> **Work request**: Exactly as they appear, set down all the lines of the material.

*** Opening of Record extracts ***

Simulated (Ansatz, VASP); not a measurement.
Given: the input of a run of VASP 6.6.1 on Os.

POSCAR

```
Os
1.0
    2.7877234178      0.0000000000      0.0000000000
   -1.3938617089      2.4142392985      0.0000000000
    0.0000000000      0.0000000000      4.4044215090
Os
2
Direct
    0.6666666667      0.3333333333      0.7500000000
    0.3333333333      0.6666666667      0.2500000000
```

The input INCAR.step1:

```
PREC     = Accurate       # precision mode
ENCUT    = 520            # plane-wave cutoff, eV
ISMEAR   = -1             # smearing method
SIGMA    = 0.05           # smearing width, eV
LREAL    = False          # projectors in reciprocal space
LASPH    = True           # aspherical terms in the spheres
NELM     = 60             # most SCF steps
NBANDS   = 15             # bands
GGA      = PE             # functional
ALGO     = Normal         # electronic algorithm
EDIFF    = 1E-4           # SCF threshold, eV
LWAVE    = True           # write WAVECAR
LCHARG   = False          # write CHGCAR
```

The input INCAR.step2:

*** Close of Record extracts ***

> **Task response**:
Simulated (Ansatz, VASP); not a measurement.
Given: the input of a run of VASP 6.6.1 on Os.

POSCAR

```
Os
1.0
    2.7877234178      0.0000000000      0.0000000000
   -1.3938617089      2.4142392985      0.0000000000
    0.0000000000      0.0000000000      4.4044215090
Os
2
Direct
    0.6666666667      0.3333333333      0.7500000000
    0.3333333333      0.6666666667      0.2500000000
```

The input INCAR.step1:

```
PREC     = Accurate       # precision mode
ENCUT    = 520            # plane-wave cutoff, eV
ISMEAR   = -1             # smearing method
SIGMA    = 0.05           # smearing width, eV
LREAL    = False          # projectors in reciprocal space
LASPH    = True           # aspherical terms in the spheres
NELM     = 60             # most SCF steps
NBANDS   = 15             # bands
GGA      = PE             # functional
ALGO     = Normal         # electronic algorithm
EDIFF    = 1E-4           # SCF threshold, eV
LWAVE    = True           # write WAVECAR
LCHARG   = False          # write CHGCAR
```

The input INCAR.step2:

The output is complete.